Information given:
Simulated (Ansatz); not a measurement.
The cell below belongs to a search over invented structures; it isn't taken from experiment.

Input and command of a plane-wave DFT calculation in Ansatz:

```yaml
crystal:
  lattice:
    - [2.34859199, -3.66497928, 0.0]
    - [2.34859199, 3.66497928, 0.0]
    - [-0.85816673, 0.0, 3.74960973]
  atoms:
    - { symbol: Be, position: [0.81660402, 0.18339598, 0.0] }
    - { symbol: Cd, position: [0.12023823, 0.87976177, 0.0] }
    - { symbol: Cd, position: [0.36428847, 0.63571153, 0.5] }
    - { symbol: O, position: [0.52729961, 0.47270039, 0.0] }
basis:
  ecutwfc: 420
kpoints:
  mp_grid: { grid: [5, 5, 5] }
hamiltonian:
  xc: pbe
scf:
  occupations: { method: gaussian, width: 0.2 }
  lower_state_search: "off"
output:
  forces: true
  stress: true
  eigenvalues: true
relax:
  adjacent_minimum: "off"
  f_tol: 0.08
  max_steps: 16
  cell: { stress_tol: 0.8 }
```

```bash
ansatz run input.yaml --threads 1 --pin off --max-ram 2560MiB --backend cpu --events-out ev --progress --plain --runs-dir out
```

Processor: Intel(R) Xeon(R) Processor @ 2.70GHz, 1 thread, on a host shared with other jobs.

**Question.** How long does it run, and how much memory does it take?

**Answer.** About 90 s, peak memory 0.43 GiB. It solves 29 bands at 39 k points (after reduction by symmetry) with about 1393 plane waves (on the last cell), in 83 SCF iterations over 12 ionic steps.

Work order: From the first line of the data above to the line holding "Processor: Intel(R) Xeon(R)", reproduce each line exactly; emit no other lines.

Expected answer:
Simulated (Ansatz); not a measurement.
The cell below belongs to a search over invented structures; it isn't taken from experiment.

Input and command of a plane-wave DFT calculation in Ansatz:

```yaml
crystal:
  lattice:
    - [2.34859199, -3.66497928, 0.0]
    - [2.34859199, 3.66497928, 0.0]
    - [-0.85816673, 0.0, 3.74960973]
  atoms:
    - { symbol: Be, position: [0.81660402, 0.18339598, 0.0] }
    - { symbol: Cd, position: [0.12023823, 0.87976177, 0.0] }
    - { symbol: Cd, position: [0.36428847, 0.63571153, 0.5] }
    - { symbol: O, position: [0.52729961, 0.47270039, 0.0] }
basis:
  ecutwfc: 420
kpoints:
  mp_grid: { grid: [5, 5, 5] }
hamiltonian:
  xc: pbe
scf:
  occupations: { method: gaussian, width: 0.2 }
  lower_state_search: "off"
output:
  forces: true
  stress: true
  eigenvalues: true
relax:
  adjacent_minimum: "off"
  f_tol: 0.08
  max_steps: 16
  cell: { stress_tol: 0.8 }
```

```bash
ansatz run input.yaml --threads 1 --pin off --max-ram 2560MiB --backend cpu --events-out ev --progress --plain --runs-dir out
```

Processor: Intel(R) Xeon(R) Processor @ 2.70GHz, 1 thread, on a host shared with other jobs.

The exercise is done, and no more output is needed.